— Task item —
Stop after the line containing "Calculated with Ansatz"; retype every line of the data before it exactly, starting from the first.

— The data —
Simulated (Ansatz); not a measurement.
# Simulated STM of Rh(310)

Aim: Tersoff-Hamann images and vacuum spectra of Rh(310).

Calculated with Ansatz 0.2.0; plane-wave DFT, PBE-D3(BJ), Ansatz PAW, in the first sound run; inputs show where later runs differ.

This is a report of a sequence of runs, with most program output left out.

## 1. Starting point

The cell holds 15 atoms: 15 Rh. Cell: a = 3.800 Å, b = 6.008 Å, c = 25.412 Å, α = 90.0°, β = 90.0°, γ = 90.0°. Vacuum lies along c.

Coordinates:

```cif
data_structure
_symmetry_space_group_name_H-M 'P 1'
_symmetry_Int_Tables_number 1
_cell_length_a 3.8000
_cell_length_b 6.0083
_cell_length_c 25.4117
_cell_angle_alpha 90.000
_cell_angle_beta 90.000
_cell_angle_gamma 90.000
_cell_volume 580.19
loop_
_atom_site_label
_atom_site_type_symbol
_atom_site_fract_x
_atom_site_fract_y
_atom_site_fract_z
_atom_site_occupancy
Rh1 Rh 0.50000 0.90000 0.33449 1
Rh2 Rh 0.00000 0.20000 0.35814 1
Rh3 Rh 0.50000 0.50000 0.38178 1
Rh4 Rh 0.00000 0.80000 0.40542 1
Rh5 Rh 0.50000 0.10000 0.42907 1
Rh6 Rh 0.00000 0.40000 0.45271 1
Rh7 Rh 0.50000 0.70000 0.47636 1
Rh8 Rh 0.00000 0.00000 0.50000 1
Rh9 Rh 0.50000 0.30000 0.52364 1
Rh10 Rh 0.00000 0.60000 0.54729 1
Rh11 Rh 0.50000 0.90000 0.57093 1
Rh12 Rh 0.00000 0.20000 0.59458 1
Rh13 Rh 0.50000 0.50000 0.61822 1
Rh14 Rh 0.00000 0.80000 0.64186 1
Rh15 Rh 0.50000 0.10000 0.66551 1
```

— Response —
Simulated (Ansatz); not a measurement.
# Simulated STM of Rh(310)

Aim: Tersoff-Hamann images and vacuum spectra of Rh(310).

Calculated with Ansatz 0.2.0; plane-wave DFT, PBE-D3(BJ), Ansatz PAW, in the first sound run; inputs show where later runs differ.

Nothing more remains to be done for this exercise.